--- ASSIGNMENT ---
Repeat exactly, and only, the lines below starting at the line that contains "in fcc Cu**" and ending at the line that contains "Problem. Work out", inclusive of both.

--- DATASET EXTRACT ---
·····
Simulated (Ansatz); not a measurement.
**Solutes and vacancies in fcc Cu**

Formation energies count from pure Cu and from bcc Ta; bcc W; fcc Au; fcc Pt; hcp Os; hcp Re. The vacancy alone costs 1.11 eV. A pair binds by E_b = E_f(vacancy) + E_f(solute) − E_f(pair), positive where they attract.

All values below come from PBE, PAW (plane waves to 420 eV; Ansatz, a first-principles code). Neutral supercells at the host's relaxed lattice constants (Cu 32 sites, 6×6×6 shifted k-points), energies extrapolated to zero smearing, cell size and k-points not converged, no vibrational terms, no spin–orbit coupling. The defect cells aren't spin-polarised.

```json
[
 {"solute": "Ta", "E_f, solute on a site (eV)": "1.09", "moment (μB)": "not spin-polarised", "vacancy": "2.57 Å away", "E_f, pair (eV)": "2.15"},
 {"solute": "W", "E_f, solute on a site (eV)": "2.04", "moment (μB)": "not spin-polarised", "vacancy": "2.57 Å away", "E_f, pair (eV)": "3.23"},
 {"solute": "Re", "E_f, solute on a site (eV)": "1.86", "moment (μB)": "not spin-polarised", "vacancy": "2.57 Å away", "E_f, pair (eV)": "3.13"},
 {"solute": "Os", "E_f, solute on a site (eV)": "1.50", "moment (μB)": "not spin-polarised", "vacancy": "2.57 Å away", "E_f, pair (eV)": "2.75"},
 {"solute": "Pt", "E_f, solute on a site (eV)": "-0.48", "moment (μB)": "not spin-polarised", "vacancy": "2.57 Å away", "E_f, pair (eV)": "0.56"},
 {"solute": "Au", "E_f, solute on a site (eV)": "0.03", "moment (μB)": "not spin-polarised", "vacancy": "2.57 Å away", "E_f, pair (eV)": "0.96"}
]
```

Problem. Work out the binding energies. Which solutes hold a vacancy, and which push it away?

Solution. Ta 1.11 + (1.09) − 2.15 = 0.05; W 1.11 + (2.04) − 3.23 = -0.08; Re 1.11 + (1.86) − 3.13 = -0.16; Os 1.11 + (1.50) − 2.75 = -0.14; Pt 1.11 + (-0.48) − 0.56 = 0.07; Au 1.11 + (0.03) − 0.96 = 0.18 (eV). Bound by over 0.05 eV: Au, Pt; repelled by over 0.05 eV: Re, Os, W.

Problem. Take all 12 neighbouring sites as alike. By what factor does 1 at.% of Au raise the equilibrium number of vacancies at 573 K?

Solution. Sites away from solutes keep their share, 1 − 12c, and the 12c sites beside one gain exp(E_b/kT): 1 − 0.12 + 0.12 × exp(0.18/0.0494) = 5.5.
·····

--- EXERCISE SOLUTION ---
**Solutes and vacancies in fcc Cu**

Formation energies count from pure Cu and from bcc Ta; bcc W; fcc Au; fcc Pt; hcp Os; hcp Re. The vacancy alone costs 1.11 eV. A pair binds by E_b = E_f(vacancy) + E_f(solute) − E_f(pair), positive where they attract.

All values below come from PBE, PAW (plane waves to 420 eV; Ansatz, a first-principles code). Neutral supercells at the host's relaxed lattice constants (Cu 32 sites, 6×6×6 shifted k-points), energies extrapolated to zero smearing, cell size and k-points not converged, no vibrational terms, no spin–orbit coupling. The defect cells aren't spin-polarised.

```json
[
 {"solute": "Ta", "E_f, solute on a site (eV)": "1.09", "moment (μB)": "not spin-polarised", "vacancy": "2.57 Å away", "E_f, pair (eV)": "2.15"},
 {"solute": "W", "E_f, solute on a site (eV)": "2.04", "moment (μB)": "not spin-polarised", "vacancy": "2.57 Å away", "E_f, pair (eV)": "3.23"},
 {"solute": "Re", "E_f, solute on a site (eV)": "1.86", "moment (μB)": "not spin-polarised", "vacancy": "2.57 Å away", "E_f, pair (eV)": "3.13"},
 {"solute": "Os", "E_f, solute on a site (eV)": "1.50", "moment (μB)": "not spin-polarised", "vacancy": "2.57 Å away", "E_f, pair (eV)": "2.75"},
 {"solute": "Pt", "E_f, solute on a site (eV)": "-0.48", "moment (μB)": "not spin-polarised", "vacancy": "2.57 Å away", "E_f, pair (eV)": "0.56"},
 {"solute": "Au", "E_f, solute on a site (eV)": "0.03", "moment (μB)": "not spin-polarised", "vacancy": "2.57 Å away", "E_f, pair (eV)": "0.96"}
]
```

Problem. Work out the binding energies. Which solutes hold a vacancy, and which push it away?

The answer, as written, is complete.